_TASK ITEM_
Reproduce only the lines of the material below that start at the line containing "- Spin: not polarised" and stop at the line containing "-10.7 | -1.71 |". Keep both end lines.

_DATA TO EXAMINE_
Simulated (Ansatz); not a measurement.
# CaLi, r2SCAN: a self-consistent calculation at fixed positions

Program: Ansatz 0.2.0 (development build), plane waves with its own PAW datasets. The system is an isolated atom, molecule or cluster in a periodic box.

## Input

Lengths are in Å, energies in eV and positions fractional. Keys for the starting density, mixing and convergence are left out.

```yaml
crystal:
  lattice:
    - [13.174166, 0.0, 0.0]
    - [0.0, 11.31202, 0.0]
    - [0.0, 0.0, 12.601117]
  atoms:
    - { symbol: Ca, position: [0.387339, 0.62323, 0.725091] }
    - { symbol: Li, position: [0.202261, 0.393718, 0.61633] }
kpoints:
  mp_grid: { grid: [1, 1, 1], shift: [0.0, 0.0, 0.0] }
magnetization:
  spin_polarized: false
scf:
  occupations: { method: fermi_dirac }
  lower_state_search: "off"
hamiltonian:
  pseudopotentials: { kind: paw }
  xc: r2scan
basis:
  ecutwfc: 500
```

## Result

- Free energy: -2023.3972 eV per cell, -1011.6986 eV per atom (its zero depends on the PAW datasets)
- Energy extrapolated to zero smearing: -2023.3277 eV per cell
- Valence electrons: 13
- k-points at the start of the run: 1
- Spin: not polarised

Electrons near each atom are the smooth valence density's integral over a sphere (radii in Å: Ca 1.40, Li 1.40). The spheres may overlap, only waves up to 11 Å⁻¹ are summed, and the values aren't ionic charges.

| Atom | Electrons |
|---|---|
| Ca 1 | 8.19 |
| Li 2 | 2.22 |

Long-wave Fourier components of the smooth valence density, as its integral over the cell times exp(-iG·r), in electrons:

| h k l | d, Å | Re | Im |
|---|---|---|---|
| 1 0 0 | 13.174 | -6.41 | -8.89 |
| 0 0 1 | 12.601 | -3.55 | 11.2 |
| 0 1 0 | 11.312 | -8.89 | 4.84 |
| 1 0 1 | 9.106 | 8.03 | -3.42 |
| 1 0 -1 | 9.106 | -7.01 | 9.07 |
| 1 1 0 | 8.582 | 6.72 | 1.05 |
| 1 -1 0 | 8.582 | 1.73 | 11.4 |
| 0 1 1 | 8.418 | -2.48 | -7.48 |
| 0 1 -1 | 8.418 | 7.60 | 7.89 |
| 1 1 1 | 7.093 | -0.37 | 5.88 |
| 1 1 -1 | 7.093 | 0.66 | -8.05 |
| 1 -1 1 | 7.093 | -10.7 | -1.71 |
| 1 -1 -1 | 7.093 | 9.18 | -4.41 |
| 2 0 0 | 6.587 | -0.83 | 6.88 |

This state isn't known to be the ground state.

_PROBLEM SOLUTION_
- Spin: not polarised

Electrons near each atom are the smooth valence density's integral over a sphere (radii in Å: Ca 1.40, Li 1.40). The spheres may overlap, only waves up to 11 Å⁻¹ are summed, and the values aren't ionic charges.

| Atom | Electrons |
|---|---|
| Ca 1 | 8.19 |
| Li 2 | 2.22 |

Long-wave Fourier components of the smooth valence density, as its integral over the cell times exp(-iG·r), in electrons:

| h k l | d, Å | Re | Im |
|---|---|---|---|
| 1 0 0 | 13.174 | -6.41 | -8.89 |
| 0 0 1 | 12.601 | -3.55 | 11.2 |
| 0 1 0 | 11.312 | -8.89 | 4.84 |
| 1 0 1 | 9.106 | 8.03 | -3.42 |
| 1 0 -1 | 9.106 | -7.01 | 9.07 |
| 1 1 0 | 8.582 | 6.72 | 1.05 |
| 1 -1 0 | 8.582 | 1.73 | 11.4 |
| 0 1 1 | 8.418 | -2.48 | -7.48 |
| 0 1 -1 | 8.418 | 7.60 | 7.89 |
| 1 1 1 | 7.093 | -0.37 | 5.88 |
| 1 1 -1 | 7.093 | 0.66 | -8.05 |
| 1 -1 1 | 7.093 | -10.7 | -1.71 |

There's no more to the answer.